• BRIEF
The lines below should be written out again in full, exactly as they are.

• DATA EXTRACT
*-*-*

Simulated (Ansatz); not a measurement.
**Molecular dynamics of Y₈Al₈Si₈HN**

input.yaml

*-*-*

• RESPONSE
Simulated (Ansatz); not a measurement.
**Molecular dynamics of Y₈Al₈Si₈HN**

input.yaml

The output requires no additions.